## WORK REQUEST:
Quote every line of the material beneath this one.

## GIVEN RECORDS:
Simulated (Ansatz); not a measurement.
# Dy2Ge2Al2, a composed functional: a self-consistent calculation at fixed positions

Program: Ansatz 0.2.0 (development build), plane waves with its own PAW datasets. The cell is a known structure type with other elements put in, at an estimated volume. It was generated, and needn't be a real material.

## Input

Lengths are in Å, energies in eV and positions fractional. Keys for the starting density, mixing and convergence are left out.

## TASK SOLUTION:
Simulated (Ansatz); not a measurement.
# Dy2Ge2Al2, a composed functional: a self-consistent calculation at fixed positions

Program: Ansatz 0.2.0 (development build), plane waves with its own PAW datasets. The cell is a known structure type with other elements put in, at an estimated volume. It was generated, and needn't be a real material.

## Input

Lengths are in Å, energies in eV and positions fractional. Keys for the starting density, mixing and convergence are left out.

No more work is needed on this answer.